Data shown.
═══

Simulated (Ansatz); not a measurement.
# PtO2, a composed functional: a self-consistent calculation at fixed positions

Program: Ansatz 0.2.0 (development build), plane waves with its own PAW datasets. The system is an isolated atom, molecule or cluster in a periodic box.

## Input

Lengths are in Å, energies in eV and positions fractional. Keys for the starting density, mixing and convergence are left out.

═══

Work item.
Restate the entries above, keeping every word intact.

Written answer.
Simulated (Ansatz); not a measurement.
# PtO2, a composed functional: a self-consistent calculation at fixed positions

Program: Ansatz 0.2.0 (development build), plane waves with its own PAW datasets. The system is an isolated atom, molecule or cluster in a periodic box.

## Input

Lengths are in Å, energies in eV and positions fractional. Keys for the starting density, mixing and convergence are left out.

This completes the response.